- Work request -
The material below must be restated exactly, line by line.

═══

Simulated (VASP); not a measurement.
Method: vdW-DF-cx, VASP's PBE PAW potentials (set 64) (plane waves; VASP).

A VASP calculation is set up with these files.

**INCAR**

═══

- Task response -
Simulated (VASP); not a measurement.
Method: vdW-DF-cx, VASP's PBE PAW potentials (set 64) (plane waves; VASP).

A VASP calculation is set up with these files.

**INCAR**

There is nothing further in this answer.